TASK ITEM:
Please give back only the lines below from the one containing "They differ by 0.08 GPa at most." to the one containing "B0·V0 = 121.2", each repeated word for word, both ends included.

LISTED ENTRIES:
☆ ☆ ☆ ☆ ☆
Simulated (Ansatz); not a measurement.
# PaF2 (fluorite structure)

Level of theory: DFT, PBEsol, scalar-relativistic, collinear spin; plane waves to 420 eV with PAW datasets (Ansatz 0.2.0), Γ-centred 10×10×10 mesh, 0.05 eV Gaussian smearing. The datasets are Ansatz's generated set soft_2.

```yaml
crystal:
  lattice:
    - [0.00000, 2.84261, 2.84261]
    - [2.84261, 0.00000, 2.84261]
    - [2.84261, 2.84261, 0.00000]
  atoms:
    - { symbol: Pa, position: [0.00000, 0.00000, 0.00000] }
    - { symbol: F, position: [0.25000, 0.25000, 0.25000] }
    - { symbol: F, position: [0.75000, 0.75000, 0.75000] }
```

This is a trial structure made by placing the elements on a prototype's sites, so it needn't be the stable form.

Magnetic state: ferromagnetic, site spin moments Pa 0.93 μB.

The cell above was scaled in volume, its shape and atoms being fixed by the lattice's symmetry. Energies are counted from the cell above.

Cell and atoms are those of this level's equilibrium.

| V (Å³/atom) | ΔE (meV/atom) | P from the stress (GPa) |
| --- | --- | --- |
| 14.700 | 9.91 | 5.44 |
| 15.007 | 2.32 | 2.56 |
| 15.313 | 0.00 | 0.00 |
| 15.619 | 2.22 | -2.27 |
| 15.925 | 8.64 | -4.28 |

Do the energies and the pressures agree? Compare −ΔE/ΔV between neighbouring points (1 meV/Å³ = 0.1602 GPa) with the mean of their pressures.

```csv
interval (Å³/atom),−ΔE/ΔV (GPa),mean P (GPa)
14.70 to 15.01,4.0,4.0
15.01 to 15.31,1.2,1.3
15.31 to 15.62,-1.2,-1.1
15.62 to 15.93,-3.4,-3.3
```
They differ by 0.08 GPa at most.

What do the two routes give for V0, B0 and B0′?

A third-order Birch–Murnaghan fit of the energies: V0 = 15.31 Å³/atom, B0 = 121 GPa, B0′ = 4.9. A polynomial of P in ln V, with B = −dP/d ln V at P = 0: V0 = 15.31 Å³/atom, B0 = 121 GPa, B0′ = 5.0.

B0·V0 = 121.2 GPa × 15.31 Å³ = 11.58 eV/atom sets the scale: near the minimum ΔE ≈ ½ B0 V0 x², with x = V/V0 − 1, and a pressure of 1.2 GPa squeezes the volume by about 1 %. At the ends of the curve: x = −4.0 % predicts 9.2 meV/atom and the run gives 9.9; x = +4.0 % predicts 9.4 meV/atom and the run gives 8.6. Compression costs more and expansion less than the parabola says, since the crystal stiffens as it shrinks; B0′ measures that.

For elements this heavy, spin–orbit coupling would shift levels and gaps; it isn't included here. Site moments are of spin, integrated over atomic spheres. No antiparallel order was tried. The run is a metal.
☆ ☆ ☆ ☆ ☆

EXERCISE OUTPUT:
They differ by 0.08 GPa at most.

What do the two routes give for V0, B0 and B0′?

A third-order Birch–Murnaghan fit of the energies: V0 = 15.31 Å³/atom, B0 = 121 GPa, B0′ = 4.9. A polynomial of P in ln V, with B = −dP/d ln V at P = 0: V0 = 15.31 Å³/atom, B0 = 121 GPa, B0′ = 5.0.

B0·V0 = 121.2 GPa × 15.31 Å³ = 11.58 eV/atom sets the scale: near the minimum ΔE ≈ ½ B0 V0 x², with x = V/V0 − 1, and a pressure of 1.2 GPa squeezes the volume by about 1 %. At the ends of the curve: x = −4.0 % predicts 9.2 meV/atom and the run gives 9.9; x = +4.0 % predicts 9.4 meV/atom and the run gives 8.6. Compression costs more and expansion less than the parabola says, since the crystal stiffens as it shrinks; B0′ measures that.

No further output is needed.